- **WORK INSTRUCTION**
Repeat, exactly and completely, the entries shown underneath.

- **GIVEN RECORDS**
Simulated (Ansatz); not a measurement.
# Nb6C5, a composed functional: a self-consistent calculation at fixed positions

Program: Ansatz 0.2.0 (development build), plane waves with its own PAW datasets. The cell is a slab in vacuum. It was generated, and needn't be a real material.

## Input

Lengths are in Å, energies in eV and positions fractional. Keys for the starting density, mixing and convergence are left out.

- **EXERCISE RESPONSE**
Simulated (Ansatz); not a measurement.
# Nb6C5, a composed functional: a self-consistent calculation at fixed positions

Program: Ansatz 0.2.0 (development build), plane waves with its own PAW datasets. The cell is a slab in vacuum. It was generated, and needn't be a real material.

## Input

Lengths are in Å, energies in eV and positions fractional. Keys for the starting density, mixing and convergence are left out.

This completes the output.